DATA EXCERPTS>
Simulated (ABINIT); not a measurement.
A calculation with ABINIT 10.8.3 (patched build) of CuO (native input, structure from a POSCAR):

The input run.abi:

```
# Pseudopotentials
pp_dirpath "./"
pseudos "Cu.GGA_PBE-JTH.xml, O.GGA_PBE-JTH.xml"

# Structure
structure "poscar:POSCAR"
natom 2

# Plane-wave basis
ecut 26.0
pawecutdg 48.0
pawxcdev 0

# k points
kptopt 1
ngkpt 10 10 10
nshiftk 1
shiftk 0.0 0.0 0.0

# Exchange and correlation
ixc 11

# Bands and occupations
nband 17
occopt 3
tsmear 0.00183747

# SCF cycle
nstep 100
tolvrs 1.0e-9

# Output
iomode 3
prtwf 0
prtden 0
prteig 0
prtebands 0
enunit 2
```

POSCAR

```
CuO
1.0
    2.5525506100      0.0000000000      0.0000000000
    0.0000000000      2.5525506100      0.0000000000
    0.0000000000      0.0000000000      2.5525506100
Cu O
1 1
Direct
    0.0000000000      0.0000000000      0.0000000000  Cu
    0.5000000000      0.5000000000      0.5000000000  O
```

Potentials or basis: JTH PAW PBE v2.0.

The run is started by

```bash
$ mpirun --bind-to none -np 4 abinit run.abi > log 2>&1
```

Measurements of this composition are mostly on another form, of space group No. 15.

WORK INSTRUCTION> Word for word, output the records that appear above.

YOUR SOLUTION>
Simulated (ABINIT); not a measurement.
A calculation with ABINIT 10.8.3 (patched build) of CuO (native input, structure from a POSCAR):

The input run.abi:

```
# Pseudopotentials
pp_dirpath "./"
pseudos "Cu.GGA_PBE-JTH.xml, O.GGA_PBE-JTH.xml"

# Structure
structure "poscar:POSCAR"
natom 2

# Plane-wave basis
ecut 26.0
pawecutdg 48.0
pawxcdev 0

# k points
kptopt 1
ngkpt 10 10 10
nshiftk 1
shiftk 0.0 0.0 0.0

# Exchange and correlation
ixc 11

# Bands and occupations
nband 17
occopt 3
tsmear 0.00183747

# SCF cycle
nstep 100
tolvrs 1.0e-9

# Output
iomode 3
prtwf 0
prtden 0
prteig 0
prtebands 0
enunit 2
```

POSCAR

```
CuO
1.0
    2.5525506100      0.0000000000      0.0000000000
    0.0000000000      2.5525506100      0.0000000000
    0.0000000000      0.0000000000      2.5525506100
Cu O
1 1
Direct
    0.0000000000      0.0000000000      0.0000000000  Cu
    0.5000000000      0.5000000000      0.5000000000  O
```

Potentials or basis: JTH PAW PBE v2.0.

The run is started by

```bash
$ mpirun --bind-to none -np 4 abinit run.abi > log 2>&1
```

Measurements of this composition are mostly on another form, of space group No. 15.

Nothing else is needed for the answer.